What is needed is an exact copy of the lines in the listing below, from the one with "0.047 | -7.527 |" up to and including the one with "ν̃ = 521.5·√(|E″|/M).", with no other lines.

> _Exercise data_:
++++
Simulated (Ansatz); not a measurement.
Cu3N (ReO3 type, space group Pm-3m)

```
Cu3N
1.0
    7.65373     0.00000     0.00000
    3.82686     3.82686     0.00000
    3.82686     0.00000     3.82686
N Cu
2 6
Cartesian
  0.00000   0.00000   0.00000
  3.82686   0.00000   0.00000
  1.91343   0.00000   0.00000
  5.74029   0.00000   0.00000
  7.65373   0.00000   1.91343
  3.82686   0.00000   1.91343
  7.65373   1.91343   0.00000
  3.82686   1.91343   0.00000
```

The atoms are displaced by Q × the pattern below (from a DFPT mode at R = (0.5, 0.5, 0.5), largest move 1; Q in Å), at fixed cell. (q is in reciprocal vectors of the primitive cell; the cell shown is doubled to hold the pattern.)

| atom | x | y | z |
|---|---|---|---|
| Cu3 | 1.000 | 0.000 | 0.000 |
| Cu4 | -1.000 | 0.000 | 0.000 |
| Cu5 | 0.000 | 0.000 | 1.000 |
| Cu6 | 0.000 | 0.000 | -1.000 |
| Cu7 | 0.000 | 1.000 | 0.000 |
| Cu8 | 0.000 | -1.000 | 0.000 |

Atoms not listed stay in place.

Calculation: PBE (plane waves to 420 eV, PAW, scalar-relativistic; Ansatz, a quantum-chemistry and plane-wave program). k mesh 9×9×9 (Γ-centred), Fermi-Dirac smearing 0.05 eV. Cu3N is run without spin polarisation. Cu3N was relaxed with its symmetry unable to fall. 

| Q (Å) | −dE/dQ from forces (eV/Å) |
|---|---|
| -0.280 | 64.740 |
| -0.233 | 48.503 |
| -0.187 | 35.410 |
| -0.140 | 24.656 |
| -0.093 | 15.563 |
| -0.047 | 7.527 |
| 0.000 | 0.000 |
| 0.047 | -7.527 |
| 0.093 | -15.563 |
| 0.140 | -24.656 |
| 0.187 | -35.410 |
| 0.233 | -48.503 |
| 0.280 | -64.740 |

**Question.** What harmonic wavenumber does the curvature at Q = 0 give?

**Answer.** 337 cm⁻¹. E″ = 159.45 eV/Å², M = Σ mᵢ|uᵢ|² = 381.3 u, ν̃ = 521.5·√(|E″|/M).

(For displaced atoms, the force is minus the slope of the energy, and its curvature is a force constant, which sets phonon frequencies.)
++++

> _Answer area_:
| 0.047 | -7.527 |
| 0.093 | -15.563 |
| 0.140 | -24.656 |
| 0.187 | -35.410 |
| 0.233 | -48.503 |
| 0.280 | -64.740 |

**Question.** What harmonic wavenumber does the curvature at Q = 0 give?

**Answer.** 337 cm⁻¹. E″ = 159.45 eV/Å², M = Σ mᵢ|uᵢ|² = 381.3 u, ν̃ = 521.5·√(|E″|/M).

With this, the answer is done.